Quote the records below word for word, please, from the very first line through the one that contains "This cell differs", and nothing beyond it.

===== Listed entries

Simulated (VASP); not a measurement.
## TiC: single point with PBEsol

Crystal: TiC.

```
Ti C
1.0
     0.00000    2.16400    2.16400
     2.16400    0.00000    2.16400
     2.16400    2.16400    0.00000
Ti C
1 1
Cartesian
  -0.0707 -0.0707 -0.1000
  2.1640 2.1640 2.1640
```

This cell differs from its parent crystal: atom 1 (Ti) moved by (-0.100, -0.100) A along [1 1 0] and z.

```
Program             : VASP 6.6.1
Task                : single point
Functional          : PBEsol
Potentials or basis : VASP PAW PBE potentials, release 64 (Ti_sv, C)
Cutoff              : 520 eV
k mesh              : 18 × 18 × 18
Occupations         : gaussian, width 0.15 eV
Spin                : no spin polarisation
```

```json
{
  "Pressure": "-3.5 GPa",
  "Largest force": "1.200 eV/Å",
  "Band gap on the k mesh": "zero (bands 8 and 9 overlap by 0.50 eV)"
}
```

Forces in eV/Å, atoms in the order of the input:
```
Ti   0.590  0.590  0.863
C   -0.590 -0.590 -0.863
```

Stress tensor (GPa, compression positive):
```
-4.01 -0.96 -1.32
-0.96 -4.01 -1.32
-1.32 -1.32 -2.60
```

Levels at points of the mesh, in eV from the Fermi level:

==========

__Exercise answer__
Simulated (VASP); not a measurement.
## TiC: single point with PBEsol

Crystal: TiC.

```
Ti C
1.0
     0.00000    2.16400    2.16400
     2.16400    0.00000    2.16400
     2.16400    2.16400    0.00000
Ti C
1 1
Cartesian
  -0.0707 -0.0707 -0.1000
  2.1640 2.1640 2.1640
```

This cell differs from its parent crystal: atom 1 (Ti) moved by (-0.100, -0.100) A along [1 1 0] and z.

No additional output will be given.